● **PROVIDED INFORMATION**:
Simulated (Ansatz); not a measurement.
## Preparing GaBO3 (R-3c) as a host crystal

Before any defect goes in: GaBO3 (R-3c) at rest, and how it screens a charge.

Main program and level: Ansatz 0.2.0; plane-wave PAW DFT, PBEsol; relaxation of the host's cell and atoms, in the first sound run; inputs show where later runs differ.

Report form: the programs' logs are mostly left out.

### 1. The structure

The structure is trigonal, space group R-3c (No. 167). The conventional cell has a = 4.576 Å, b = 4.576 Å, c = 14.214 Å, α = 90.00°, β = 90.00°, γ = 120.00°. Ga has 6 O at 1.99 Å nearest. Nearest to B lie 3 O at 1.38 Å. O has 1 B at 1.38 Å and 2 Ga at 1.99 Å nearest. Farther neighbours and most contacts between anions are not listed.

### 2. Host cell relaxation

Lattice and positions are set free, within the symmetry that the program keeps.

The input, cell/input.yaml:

● **EXERCISE**:
Above this instruction are the records; retype exactly the lines from the one containing "Before any defect" up to and including the one containing "### 1. The structure".

● **WRITTEN ANSWER**:
Before any defect goes in: GaBO3 (R-3c) at rest, and how it screens a charge.

Main program and level: Ansatz 0.2.0; plane-wave PAW DFT, PBEsol; relaxation of the host's cell and atoms, in the first sound run; inputs show where later runs differ.

Report form: the programs' logs are mostly left out.

### 1. The structure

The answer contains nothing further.